━━━━━ Input data

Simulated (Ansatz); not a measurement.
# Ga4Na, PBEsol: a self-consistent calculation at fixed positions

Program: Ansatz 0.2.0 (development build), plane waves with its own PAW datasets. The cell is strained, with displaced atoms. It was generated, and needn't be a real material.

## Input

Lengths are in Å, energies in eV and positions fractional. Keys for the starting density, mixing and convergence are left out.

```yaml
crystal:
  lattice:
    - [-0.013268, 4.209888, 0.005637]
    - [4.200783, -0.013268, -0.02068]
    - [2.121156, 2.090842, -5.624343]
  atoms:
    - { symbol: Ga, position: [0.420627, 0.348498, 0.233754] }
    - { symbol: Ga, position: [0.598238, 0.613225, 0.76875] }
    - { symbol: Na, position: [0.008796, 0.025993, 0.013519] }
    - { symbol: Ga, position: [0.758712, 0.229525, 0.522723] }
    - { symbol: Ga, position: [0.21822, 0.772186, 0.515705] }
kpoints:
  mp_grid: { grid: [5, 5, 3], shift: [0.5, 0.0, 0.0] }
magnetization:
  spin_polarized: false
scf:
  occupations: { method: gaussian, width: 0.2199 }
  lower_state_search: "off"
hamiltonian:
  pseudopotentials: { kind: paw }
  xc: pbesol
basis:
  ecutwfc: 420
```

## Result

━━━━━━━━━━

Activity - Whatever lines appear above, reproduce every one of them exactly.

Written reply -
Simulated (Ansatz); not a measurement.
# Ga4Na, PBEsol: a self-consistent calculation at fixed positions

Program: Ansatz 0.2.0 (development build), plane waves with its own PAW datasets. The cell is strained, with displaced atoms. It was generated, and needn't be a real material.

## Input

Lengths are in Å, energies in eV and positions fractional. Keys for the starting density, mixing and convergence are left out.

```yaml
crystal:
  lattice:
    - [-0.013268, 4.209888, 0.005637]
    - [4.200783, -0.013268, -0.02068]
    - [2.121156, 2.090842, -5.624343]
  atoms:
    - { symbol: Ga, position: [0.420627, 0.348498, 0.233754] }
    - { symbol: Ga, position: [0.598238, 0.613225, 0.76875] }
    - { symbol: Na, position: [0.008796, 0.025993, 0.013519] }
    - { symbol: Ga, position: [0.758712, 0.229525, 0.522723] }
    - { symbol: Ga, position: [0.21822, 0.772186, 0.515705] }
kpoints:
  mp_grid: { grid: [5, 5, 3], shift: [0.5, 0.0, 0.0] }
magnetization:
  spin_polarized: false
scf:
  occupations: { method: gaussian, width: 0.2199 }
  lower_state_search: "off"
hamiltonian:
  pseudopotentials: { kind: paw }
  xc: pbesol
basis:
  ecutwfc: 420
```

## Result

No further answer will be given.